Required action: Write out, please, the lines from the beginning of the material to the line with "### Step 2. Energy and forces at GFN2-xTB", including both ends and nothing else.

Data shown:
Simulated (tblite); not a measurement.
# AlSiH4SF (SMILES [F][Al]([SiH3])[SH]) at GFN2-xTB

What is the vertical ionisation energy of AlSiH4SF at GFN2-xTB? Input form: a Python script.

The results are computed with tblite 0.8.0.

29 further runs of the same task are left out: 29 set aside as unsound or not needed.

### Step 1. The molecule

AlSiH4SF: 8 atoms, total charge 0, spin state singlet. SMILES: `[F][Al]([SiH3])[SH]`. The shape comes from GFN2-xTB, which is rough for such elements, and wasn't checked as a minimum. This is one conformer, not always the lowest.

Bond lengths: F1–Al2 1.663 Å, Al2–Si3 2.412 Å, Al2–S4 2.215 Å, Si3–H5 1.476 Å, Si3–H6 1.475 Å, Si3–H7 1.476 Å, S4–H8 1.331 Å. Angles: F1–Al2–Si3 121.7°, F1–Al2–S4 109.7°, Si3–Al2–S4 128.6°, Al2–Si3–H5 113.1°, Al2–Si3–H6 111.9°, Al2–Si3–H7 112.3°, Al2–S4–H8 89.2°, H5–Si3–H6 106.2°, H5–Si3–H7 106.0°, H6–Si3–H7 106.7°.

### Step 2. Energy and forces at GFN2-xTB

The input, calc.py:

Worked solution:
Simulated (tblite); not a measurement.
# AlSiH4SF (SMILES [F][Al]([SiH3])[SH]) at GFN2-xTB

What is the vertical ionisation energy of AlSiH4SF at GFN2-xTB? Input form: a Python script.

The results are computed with tblite 0.8.0.

29 further runs of the same task are left out: 29 set aside as unsound or not needed.

### Step 1. The molecule

AlSiH4SF: 8 atoms, total charge 0, spin state singlet. SMILES: `[F][Al]([SiH3])[SH]`. The shape comes from GFN2-xTB, which is rough for such elements, and wasn't checked as a minimum. This is one conformer, not always the lowest.

Bond lengths: F1–Al2 1.663 Å, Al2–Si3 2.412 Å, Al2–S4 2.215 Å, Si3–H5 1.476 Å, Si3–H6 1.475 Å, Si3–H7 1.476 Å, S4–H8 1.331 Å. Angles: F1–Al2–Si3 121.7°, F1–Al2–S4 109.7°, Si3–Al2–S4 128.6°, Al2–Si3–H5 113.1°, Al2–Si3–H6 111.9°, Al2–Si3–H7 112.3°, Al2–S4–H8 89.2°, H5–Si3–H6 106.2°, H5–Si3–H7 106.0°, H6–Si3–H7 106.7°.

### Step 2. Energy and forces at GFN2-xTB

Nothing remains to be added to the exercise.